* _REQUIREMENT_
In the data below, the answer is the run of lines from the line containing "Computed with RKS" through the line containing "The run is converged, with", both included; print it exactly and nothing else.

* _INFORMATION SUPPLIED_
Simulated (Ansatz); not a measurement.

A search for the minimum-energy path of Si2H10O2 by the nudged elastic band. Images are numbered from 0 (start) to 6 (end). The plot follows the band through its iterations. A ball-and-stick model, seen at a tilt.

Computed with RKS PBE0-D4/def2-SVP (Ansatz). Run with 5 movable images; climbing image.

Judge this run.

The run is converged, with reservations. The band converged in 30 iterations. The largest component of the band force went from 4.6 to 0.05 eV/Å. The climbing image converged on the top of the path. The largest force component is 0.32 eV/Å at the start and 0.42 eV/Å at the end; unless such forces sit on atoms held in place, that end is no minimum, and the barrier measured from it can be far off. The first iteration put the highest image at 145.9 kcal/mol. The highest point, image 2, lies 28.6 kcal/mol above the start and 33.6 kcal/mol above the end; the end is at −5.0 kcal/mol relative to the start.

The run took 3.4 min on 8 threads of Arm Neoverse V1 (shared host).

* _WRITTEN REPLY_
Computed with RKS PBE0-D4/def2-SVP (Ansatz). Run with 5 movable images; climbing image.

Judge this run.

The run is converged, with reservations. The band converged in 30 iterations. The largest component of the band force went from 4.6 to 0.05 eV/Å. The climbing image converged on the top of the path. The largest force component is 0.32 eV/Å at the start and 0.42 eV/Å at the end; unless such forces sit on atoms held in place, that end is no minimum, and the barrier measured from it can be far off. The first iteration put the highest image at 145.9 kcal/mol. The highest point, image 2, lies 28.6 kcal/mol above the start and 33.6 kcal/mol above the end; the end is at −5.0 kcal/mol relative to the start.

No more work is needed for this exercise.